* Assignment
Every line from the one containing "The picture is" to the one containing "Q: Summarise the run." in the records below, both included, must be set down exactly, and no other line.

* Supplied records
::::

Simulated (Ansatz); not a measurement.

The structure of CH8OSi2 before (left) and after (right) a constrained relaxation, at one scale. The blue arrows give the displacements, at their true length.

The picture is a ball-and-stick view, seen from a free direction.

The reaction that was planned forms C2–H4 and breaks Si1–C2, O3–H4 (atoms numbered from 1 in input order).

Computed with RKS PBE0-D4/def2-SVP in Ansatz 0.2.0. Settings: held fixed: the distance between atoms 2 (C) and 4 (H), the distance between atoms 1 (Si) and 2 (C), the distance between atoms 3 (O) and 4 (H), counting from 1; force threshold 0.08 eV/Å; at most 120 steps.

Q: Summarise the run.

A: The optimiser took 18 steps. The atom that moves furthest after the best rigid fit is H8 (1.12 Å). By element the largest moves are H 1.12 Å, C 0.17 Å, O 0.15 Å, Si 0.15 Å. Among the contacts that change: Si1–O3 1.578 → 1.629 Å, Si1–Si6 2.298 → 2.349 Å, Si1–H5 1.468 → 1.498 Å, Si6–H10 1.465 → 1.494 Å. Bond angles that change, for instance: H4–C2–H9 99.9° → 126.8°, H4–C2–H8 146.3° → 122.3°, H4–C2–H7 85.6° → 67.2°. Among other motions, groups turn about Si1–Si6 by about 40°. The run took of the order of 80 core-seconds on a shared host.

::::

* Task output
The picture is a ball-and-stick view, seen from a free direction.

The reaction that was planned forms C2–H4 and breaks Si1–C2, O3–H4 (atoms numbered from 1 in input order).

Computed with RKS PBE0-D4/def2-SVP in Ansatz 0.2.0. Settings: held fixed: the distance between atoms 2 (C) and 4 (H), the distance between atoms 1 (Si) and 2 (C), the distance between atoms 3 (O) and 4 (H), counting from 1; force threshold 0.08 eV/Å; at most 120 steps.

Q: Summarise the run.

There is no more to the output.